--------------------
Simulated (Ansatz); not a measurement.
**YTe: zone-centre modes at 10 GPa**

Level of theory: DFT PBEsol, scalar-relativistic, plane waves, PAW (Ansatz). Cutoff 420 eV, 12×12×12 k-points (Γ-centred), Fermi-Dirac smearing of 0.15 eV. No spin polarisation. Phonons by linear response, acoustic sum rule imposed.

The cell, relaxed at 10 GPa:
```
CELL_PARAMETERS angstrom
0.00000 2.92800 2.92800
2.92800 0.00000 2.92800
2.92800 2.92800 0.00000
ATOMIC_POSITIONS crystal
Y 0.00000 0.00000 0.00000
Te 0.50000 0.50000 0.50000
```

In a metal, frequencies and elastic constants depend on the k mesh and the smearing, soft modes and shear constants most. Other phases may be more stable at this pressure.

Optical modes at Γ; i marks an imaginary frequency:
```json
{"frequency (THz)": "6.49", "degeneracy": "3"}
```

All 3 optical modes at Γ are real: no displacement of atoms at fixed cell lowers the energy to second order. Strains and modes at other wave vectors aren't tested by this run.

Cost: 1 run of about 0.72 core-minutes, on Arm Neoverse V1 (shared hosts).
--------------------

:: REQUIRED ACTION ::
Could you retype exactly the lines above, starting at the line that contains "Level of theory: DFT" and ending at the line that contains "All 3 optical", and nothing more?

:: REPLY ::
Level of theory: DFT PBEsol, scalar-relativistic, plane waves, PAW (Ansatz). Cutoff 420 eV, 12×12×12 k-points (Γ-centred), Fermi-Dirac smearing of 0.15 eV. No spin polarisation. Phonons by linear response, acoustic sum rule imposed.

The cell, relaxed at 10 GPa:
```
CELL_PARAMETERS angstrom
0.00000 2.92800 2.92800
2.92800 0.00000 2.92800
2.92800 2.92800 0.00000
ATOMIC_POSITIONS crystal
Y 0.00000 0.00000 0.00000
Te 0.50000 0.50000 0.50000
```

In a metal, frequencies and elastic constants depend on the k mesh and the smearing, soft modes and shear constants most. Other phases may be more stable at this pressure.

Optical modes at Γ; i marks an imaginary frequency:
```json
{"frequency (THz)": "6.49", "degeneracy": "3"}
```

All 3 optical modes at Γ are real: no displacement of atoms at fixed cell lowers the energy to second order. Strains and modes at other wave vectors aren't tested by this run.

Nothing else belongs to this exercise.